**Information given**.
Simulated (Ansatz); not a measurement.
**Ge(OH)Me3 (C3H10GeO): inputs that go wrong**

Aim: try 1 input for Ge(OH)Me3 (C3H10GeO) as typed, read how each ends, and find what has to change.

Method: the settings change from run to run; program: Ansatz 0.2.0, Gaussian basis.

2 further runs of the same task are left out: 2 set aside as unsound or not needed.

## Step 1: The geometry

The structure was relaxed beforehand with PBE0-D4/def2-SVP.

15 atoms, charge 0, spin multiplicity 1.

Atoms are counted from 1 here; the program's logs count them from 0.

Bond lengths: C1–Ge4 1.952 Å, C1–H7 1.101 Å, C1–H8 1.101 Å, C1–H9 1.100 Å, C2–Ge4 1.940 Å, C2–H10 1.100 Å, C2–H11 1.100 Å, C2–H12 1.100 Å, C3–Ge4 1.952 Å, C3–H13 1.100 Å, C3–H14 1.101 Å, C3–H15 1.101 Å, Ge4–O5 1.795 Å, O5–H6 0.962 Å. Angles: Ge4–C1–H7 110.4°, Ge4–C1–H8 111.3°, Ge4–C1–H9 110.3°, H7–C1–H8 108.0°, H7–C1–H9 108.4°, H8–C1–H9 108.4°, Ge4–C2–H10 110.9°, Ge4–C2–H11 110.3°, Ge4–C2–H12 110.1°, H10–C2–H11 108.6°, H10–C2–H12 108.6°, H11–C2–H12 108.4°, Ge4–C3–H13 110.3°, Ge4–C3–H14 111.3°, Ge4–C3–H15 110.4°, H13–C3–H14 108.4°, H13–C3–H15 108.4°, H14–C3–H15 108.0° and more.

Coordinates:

**Work order**. All entries above are to be copied exactly, with none left out.

**Solution**.
Simulated (Ansatz); not a measurement.
**Ge(OH)Me3 (C3H10GeO): inputs that go wrong**

Aim: try 1 input for Ge(OH)Me3 (C3H10GeO) as typed, read how each ends, and find what has to change.

Method: the settings change from run to run; program: Ansatz 0.2.0, Gaussian basis.

2 further runs of the same task are left out: 2 set aside as unsound or not needed.

## Step 1: The geometry

The structure was relaxed beforehand with PBE0-D4/def2-SVP.

15 atoms, charge 0, spin multiplicity 1.

Atoms are counted from 1 here; the program's logs count them from 0.

Bond lengths: C1–Ge4 1.952 Å, C1–H7 1.101 Å, C1–H8 1.101 Å, C1–H9 1.100 Å, C2–Ge4 1.940 Å, C2–H10 1.100 Å, C2–H11 1.100 Å, C2–H12 1.100 Å, C3–Ge4 1.952 Å, C3–H13 1.100 Å, C3–H14 1.101 Å, C3–H15 1.101 Å, Ge4–O5 1.795 Å, O5–H6 0.962 Å. Angles: Ge4–C1–H7 110.4°, Ge4–C1–H8 111.3°, Ge4–C1–H9 110.3°, H7–C1–H8 108.0°, H7–C1–H9 108.4°, H8–C1–H9 108.4°, Ge4–C2–H10 110.9°, Ge4–C2–H11 110.3°, Ge4–C2–H12 110.1°, H10–C2–H11 108.6°, H10–C2–H12 108.6°, H11–C2–H12 108.4°, Ge4–C3–H13 110.3°, Ge4–C3–H14 111.3°, Ge4–C3–H15 110.4°, H13–C3–H14 108.4°, H13–C3–H15 108.4°, H14–C3–H15 108.0° and more.

Coordinates:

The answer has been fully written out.